### The data:
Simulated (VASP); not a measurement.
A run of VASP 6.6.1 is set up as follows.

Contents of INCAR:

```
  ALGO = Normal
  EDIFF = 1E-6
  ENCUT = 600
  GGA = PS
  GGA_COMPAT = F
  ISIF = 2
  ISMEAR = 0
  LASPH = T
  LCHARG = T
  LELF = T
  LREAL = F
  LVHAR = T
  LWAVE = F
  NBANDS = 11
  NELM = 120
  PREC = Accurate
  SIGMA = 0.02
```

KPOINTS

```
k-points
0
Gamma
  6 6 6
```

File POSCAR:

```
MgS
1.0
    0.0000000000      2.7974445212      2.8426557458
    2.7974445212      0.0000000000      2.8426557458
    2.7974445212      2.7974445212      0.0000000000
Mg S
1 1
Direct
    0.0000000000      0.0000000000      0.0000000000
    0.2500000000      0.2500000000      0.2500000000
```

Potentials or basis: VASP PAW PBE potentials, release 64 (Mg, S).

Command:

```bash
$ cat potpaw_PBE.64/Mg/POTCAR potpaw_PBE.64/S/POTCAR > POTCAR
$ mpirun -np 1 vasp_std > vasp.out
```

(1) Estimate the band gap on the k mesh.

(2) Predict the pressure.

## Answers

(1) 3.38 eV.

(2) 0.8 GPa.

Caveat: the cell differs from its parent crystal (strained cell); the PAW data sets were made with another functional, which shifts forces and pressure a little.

### Assigned task:
Your answer should be the exact lines above from the one with "(2) Predict the pressure." through the one with "(2) 0.8 GPa.", both included, and nothing besides.

### Result:
(2) Predict the pressure.

## Answers

(1) 3.38 eV.

(2) 0.8 GPa.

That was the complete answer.